The answer must be an exact transcription of every record.

※

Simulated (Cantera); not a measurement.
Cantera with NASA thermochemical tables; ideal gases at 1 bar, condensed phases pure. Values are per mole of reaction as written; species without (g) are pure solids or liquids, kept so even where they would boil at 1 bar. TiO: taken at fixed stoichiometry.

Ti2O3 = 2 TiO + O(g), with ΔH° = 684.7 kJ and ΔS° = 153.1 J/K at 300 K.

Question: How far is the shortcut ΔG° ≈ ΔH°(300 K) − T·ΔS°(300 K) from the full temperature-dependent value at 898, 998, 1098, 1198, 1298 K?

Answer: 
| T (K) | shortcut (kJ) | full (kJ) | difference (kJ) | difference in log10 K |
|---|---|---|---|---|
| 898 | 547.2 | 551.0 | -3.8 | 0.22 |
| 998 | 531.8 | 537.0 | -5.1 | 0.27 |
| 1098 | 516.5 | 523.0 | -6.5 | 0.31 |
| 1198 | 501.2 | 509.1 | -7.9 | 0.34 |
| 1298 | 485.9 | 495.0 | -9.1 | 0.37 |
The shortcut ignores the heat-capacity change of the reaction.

※

* Written response:
Simulated (Cantera); not a measurement.
Cantera with NASA thermochemical tables; ideal gases at 1 bar, condensed phases pure. Values are per mole of reaction as written; species without (g) are pure solids or liquids, kept so even where they would boil at 1 bar. TiO: taken at fixed stoichiometry.

Ti2O3 = 2 TiO + O(g), with ΔH° = 684.7 kJ and ΔS° = 153.1 J/K at 300 K.

Question: How far is the shortcut ΔG° ≈ ΔH°(300 K) − T·ΔS°(300 K) from the full temperature-dependent value at 898, 998, 1098, 1198, 1298 K?

Answer: 
| T (K) | shortcut (kJ) | full (kJ) | difference (kJ) | difference in log10 K |
|---|---|---|---|---|
| 898 | 547.2 | 551.0 | -3.8 | 0.22 |
| 998 | 531.8 | 537.0 | -5.1 | 0.27 |
| 1098 | 516.5 | 523.0 | -6.5 | 0.31 |
| 1198 | 501.2 | 509.1 | -7.9 | 0.34 |
| 1298 | 485.9 | 495.0 | -9.1 | 0.37 |
The shortcut ignores the heat-capacity change of the reaction.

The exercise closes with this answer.